The data:
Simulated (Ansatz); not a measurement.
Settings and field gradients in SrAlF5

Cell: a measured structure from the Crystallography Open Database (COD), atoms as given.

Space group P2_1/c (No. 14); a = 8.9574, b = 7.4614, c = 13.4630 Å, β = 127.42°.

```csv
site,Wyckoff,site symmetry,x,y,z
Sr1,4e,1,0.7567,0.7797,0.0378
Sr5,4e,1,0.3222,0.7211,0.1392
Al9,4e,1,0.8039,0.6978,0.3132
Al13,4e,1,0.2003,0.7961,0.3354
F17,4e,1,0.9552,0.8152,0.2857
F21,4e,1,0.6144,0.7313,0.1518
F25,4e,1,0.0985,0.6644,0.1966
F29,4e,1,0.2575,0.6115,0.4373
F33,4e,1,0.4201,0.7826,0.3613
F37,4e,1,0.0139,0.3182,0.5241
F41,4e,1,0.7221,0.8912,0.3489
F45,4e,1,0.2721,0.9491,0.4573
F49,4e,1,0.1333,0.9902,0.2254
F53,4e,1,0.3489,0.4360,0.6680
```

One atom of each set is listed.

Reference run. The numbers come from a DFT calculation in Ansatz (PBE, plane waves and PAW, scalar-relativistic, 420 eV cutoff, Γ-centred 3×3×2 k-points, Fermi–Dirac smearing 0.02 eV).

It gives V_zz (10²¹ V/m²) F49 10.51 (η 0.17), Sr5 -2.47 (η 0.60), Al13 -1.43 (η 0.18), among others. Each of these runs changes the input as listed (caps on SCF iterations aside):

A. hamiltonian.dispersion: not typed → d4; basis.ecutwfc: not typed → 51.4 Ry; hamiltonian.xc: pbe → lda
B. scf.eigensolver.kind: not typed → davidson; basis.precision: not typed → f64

Action item: This exercise calls for the entries to be restated exactly.

Written response:
Simulated (Ansatz); not a measurement.
Settings and field gradients in SrAlF5

Cell: a measured structure from the Crystallography Open Database (COD), atoms as given.

Space group P2_1/c (No. 14); a = 8.9574, b = 7.4614, c = 13.4630 Å, β = 127.42°.

```csv
site,Wyckoff,site symmetry,x,y,z
Sr1,4e,1,0.7567,0.7797,0.0378
Sr5,4e,1,0.3222,0.7211,0.1392
Al9,4e,1,0.8039,0.6978,0.3132
Al13,4e,1,0.2003,0.7961,0.3354
F17,4e,1,0.9552,0.8152,0.2857
F21,4e,1,0.6144,0.7313,0.1518
F25,4e,1,0.0985,0.6644,0.1966
F29,4e,1,0.2575,0.6115,0.4373
F33,4e,1,0.4201,0.7826,0.3613
F37,4e,1,0.0139,0.3182,0.5241
F41,4e,1,0.7221,0.8912,0.3489
F45,4e,1,0.2721,0.9491,0.4573
F49,4e,1,0.1333,0.9902,0.2254
F53,4e,1,0.3489,0.4360,0.6680
```

One atom of each set is listed.

Reference run. The numbers come from a DFT calculation in Ansatz (PBE, plane waves and PAW, scalar-relativistic, 420 eV cutoff, Γ-centred 3×3×2 k-points, Fermi–Dirac smearing 0.02 eV).

It gives V_zz (10²¹ V/m²) F49 10.51 (η 0.17), Sr5 -2.47 (η 0.60), Al13 -1.43 (η 0.18), among others. Each of these runs changes the input as listed (caps on SCF iterations aside):

A. hamiltonian.dispersion: not typed → d4; basis.ecutwfc: not typed → 51.4 Ry; hamiltonian.xc: pbe → lda
B. scf.eigensolver.kind: not typed → davidson; basis.precision: not typed → f64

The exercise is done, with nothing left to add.